• [WORK INSTRUCTION]: Each line from the start of the listing below through the line containing "AlCr2C is run" should be reproduced exactly, with no others.

▬▬▬

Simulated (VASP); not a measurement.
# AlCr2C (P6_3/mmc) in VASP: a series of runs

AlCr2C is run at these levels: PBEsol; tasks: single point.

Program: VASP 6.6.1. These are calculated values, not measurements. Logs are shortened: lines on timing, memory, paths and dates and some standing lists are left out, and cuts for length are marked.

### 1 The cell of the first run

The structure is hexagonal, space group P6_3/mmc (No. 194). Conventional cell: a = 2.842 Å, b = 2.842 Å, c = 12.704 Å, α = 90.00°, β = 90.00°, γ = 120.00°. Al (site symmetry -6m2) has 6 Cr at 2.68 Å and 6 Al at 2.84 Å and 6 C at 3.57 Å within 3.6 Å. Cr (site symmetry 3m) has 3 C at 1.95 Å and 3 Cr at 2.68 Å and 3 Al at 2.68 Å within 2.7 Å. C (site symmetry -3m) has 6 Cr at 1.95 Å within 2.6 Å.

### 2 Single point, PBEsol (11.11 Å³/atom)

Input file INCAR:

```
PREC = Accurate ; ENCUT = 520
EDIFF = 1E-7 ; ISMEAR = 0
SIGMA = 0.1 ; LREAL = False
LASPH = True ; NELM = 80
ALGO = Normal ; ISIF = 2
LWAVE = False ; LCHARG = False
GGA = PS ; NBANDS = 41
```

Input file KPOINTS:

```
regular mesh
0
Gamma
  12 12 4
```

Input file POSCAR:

▬▬▬

• [ANSWER AREA]:
Simulated (VASP); not a measurement.
# AlCr2C (P6_3/mmc) in VASP: a series of runs

AlCr2C is run at these levels: PBEsol; tasks: single point.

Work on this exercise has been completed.